# Work item:
Take the lines from the beginning of the data below through the line holding "The calculation is run with OpenMolcas 26.06." and return exactly those.

# Data provided:
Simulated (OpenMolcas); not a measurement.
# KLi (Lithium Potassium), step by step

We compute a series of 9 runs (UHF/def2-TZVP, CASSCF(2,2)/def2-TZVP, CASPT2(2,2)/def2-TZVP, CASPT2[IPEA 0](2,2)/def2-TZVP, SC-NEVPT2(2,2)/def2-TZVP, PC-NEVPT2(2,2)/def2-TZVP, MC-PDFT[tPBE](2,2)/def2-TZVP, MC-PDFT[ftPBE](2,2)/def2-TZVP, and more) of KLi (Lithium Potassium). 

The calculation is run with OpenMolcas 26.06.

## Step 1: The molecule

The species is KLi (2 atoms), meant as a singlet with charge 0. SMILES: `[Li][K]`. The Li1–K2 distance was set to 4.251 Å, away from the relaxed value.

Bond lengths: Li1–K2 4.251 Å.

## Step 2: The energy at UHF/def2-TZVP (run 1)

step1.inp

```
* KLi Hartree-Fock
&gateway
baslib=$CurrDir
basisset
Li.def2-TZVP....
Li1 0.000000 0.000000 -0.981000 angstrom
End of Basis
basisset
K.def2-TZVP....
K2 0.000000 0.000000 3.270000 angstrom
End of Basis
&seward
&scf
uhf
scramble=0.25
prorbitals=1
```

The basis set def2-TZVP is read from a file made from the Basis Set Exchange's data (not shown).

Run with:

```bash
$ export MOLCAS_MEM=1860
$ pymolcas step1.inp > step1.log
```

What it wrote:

# Written solution:
Simulated (OpenMolcas); not a measurement.
# KLi (Lithium Potassium), step by step

We compute a series of 9 runs (UHF/def2-TZVP, CASSCF(2,2)/def2-TZVP, CASPT2(2,2)/def2-TZVP, CASPT2[IPEA 0](2,2)/def2-TZVP, SC-NEVPT2(2,2)/def2-TZVP, PC-NEVPT2(2,2)/def2-TZVP, MC-PDFT[tPBE](2,2)/def2-TZVP, MC-PDFT[ftPBE](2,2)/def2-TZVP, and more) of KLi (Lithium Potassium). 

The calculation is run with OpenMolcas 26.06.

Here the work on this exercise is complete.